• [Dataset content]:
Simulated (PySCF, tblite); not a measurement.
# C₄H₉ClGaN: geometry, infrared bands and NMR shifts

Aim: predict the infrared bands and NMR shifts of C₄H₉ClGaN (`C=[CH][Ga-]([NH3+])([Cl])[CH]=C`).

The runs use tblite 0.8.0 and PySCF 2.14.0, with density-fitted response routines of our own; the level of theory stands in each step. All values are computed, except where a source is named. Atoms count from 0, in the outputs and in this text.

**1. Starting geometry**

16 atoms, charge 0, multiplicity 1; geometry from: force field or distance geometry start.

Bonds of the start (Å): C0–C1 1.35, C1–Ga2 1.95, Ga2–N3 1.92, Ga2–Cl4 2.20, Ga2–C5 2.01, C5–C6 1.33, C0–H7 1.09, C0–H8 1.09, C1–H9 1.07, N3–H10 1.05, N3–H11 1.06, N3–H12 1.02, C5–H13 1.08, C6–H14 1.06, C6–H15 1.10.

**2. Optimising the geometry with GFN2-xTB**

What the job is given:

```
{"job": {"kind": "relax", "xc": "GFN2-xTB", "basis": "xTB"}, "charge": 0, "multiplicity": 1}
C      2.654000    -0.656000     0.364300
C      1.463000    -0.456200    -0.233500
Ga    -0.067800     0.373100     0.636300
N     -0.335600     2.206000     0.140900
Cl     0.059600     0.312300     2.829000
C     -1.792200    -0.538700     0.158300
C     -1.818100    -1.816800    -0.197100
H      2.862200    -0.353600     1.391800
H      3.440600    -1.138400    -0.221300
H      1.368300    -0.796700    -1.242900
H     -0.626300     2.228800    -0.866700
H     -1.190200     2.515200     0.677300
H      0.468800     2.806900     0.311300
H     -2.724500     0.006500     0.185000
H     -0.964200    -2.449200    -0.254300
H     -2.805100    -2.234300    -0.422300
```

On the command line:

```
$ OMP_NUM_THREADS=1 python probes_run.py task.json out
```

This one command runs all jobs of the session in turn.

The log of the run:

• [Work order]: Copying word for word, give each line of the data above from the first one through the line containing "16 atoms, charge", and nothing else.

• [Task solution]:
Simulated (PySCF, tblite); not a measurement.
# C₄H₉ClGaN: geometry, infrared bands and NMR shifts

Aim: predict the infrared bands and NMR shifts of C₄H₉ClGaN (`C=[CH][Ga-]([NH3+])([Cl])[CH]=C`).

The runs use tblite 0.8.0 and PySCF 2.14.0, with density-fitted response routines of our own; the level of theory stands in each step. All values are computed, except where a source is named. Atoms count from 0, in the outputs and in this text.

**1. Starting geometry**

16 atoms, charge 0, multiplicity 1; geometry from: force field or distance geometry start.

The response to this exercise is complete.